• INFORMATION SHOWN
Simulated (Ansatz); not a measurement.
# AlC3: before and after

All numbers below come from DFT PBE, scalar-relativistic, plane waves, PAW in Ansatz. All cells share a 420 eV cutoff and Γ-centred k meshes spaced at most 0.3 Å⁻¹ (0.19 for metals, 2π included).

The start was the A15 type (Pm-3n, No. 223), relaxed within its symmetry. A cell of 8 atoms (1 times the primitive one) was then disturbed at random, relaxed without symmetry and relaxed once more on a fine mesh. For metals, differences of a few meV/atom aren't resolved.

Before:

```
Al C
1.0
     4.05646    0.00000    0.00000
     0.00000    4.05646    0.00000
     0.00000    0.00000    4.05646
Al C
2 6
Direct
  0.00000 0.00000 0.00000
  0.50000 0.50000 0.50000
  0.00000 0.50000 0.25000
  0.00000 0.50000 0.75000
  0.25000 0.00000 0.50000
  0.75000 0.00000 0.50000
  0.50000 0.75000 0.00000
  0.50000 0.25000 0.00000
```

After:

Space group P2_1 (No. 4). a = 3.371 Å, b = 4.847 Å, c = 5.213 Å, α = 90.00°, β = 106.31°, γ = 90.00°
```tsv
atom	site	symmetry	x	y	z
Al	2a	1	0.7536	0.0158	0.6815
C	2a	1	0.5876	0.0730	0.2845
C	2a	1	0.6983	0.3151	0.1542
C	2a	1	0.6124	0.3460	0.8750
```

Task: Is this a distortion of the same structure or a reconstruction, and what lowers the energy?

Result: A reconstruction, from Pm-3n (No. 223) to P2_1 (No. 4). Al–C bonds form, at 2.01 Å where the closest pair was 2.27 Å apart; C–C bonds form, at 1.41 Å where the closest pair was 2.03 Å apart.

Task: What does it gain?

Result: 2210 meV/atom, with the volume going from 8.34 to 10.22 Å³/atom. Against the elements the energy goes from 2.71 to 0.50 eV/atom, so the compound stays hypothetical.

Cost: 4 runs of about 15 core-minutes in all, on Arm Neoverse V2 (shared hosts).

• REQUIREMENT
Everything from the first line of the material through the line containing "All numbers below" is to be printed exactly; lines after that are to be left out.

• ANSWER SPACE
Simulated (Ansatz); not a measurement.
# AlC3: before and after

All numbers below come from DFT PBE, scalar-relativistic, plane waves, PAW in Ansatz. All cells share a 420 eV cutoff and Γ-centred k meshes spaced at most 0.3 Å⁻¹ (0.19 for metals, 2π included).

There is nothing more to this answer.